### Work item
Word for word, reproduce each entry.

Raw data Block Start

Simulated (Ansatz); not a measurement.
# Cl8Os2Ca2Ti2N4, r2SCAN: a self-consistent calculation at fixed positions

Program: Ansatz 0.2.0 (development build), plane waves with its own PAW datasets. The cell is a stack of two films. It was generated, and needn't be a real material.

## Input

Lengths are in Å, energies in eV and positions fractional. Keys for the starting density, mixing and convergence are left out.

Raw data Block End

### Written solution
Simulated (Ansatz); not a measurement.
# Cl8Os2Ca2Ti2N4, r2SCAN: a self-consistent calculation at fixed positions

Program: Ansatz 0.2.0 (development build), plane waves with its own PAW datasets. The cell is a stack of two films. It was generated, and needn't be a real material.

## Input

Lengths are in Å, energies in eV and positions fractional. Keys for the starting density, mixing and convergence are left out.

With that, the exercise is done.